**Action item**
Starting at the top line, return each entry word for word.

::::::

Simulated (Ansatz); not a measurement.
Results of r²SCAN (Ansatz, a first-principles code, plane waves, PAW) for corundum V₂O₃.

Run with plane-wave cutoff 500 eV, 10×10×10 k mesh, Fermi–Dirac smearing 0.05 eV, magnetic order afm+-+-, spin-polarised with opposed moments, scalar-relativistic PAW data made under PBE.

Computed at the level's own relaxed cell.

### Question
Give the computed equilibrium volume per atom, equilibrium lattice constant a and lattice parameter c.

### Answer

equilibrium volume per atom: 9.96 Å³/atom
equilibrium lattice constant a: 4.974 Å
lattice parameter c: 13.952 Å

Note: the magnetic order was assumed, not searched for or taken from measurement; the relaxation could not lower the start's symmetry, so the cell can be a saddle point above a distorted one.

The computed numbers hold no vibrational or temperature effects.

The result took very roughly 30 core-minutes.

::::::

**Written answer**
Simulated (Ansatz); not a measurement.
Results of r²SCAN (Ansatz, a first-principles code, plane waves, PAW) for corundum V₂O₃.

Run with plane-wave cutoff 500 eV, 10×10×10 k mesh, Fermi–Dirac smearing 0.05 eV, magnetic order afm+-+-, spin-polarised with opposed moments, scalar-relativistic PAW data made under PBE.

Computed at the level's own relaxed cell.

### Question
Give the computed equilibrium volume per atom, equilibrium lattice constant a and lattice parameter c.

### Answer

equilibrium volume per atom: 9.96 Å³/atom
equilibrium lattice constant a: 4.974 Å
lattice parameter c: 13.952 Å

Note: the magnetic order was assumed, not searched for or taken from measurement; the relaxation could not lower the start's symmetry, so the cell can be a saddle point above a distorted one.

The computed numbers hold no vibrational or temperature effects.

The result took very roughly 30 core-minutes.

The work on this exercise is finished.